## Task item
Output each record exactly, with nothing omitted.

_ _ _

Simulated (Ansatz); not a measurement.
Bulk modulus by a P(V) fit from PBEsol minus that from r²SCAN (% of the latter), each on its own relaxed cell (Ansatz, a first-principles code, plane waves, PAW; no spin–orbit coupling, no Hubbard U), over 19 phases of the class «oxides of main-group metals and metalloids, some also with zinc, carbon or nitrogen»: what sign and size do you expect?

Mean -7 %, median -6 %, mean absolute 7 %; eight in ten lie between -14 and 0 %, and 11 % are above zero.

_ _ _

## Exercise response
Simulated (Ansatz); not a measurement.
Bulk modulus by a P(V) fit from PBEsol minus that from r²SCAN (% of the latter), each on its own relaxed cell (Ansatz, a first-principles code, plane waves, PAW; no spin–orbit coupling, no Hubbard U), over 19 phases of the class «oxides of main-group metals and metalloids, some also with zinc, carbon or nitrogen»: what sign and size do you expect?

Mean -7 %, median -6 %, mean absolute 7 %; eight in ten lie between -14 and 0 %, and 11 % are above zero.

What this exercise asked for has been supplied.